Action item: An exact copy of every record is needed.

Source material:
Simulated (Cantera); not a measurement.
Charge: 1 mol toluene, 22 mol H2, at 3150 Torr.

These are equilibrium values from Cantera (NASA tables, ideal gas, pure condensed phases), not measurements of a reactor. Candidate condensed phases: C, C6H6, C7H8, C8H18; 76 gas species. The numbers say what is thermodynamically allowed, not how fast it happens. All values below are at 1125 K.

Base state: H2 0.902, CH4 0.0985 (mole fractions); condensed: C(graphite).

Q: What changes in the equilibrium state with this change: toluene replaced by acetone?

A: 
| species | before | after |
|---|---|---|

Written solution:
Simulated (Cantera); not a measurement.
Charge: 1 mol toluene, 22 mol H2, at 3150 Torr.

These are equilibrium values from Cantera (NASA tables, ideal gas, pure condensed phases), not measurements of a reactor. Candidate condensed phases: C, C6H6, C7H8, C8H18; 76 gas species. The numbers say what is thermodynamically allowed, not how fast it happens. All values below are at 1125 K.

Base state: H2 0.902, CH4 0.0985 (mole fractions); condensed: C(graphite).

Q: What changes in the equilibrium state with this change: toluene replaced by acetone?

A: 
| species | before | after |
|---|---|---|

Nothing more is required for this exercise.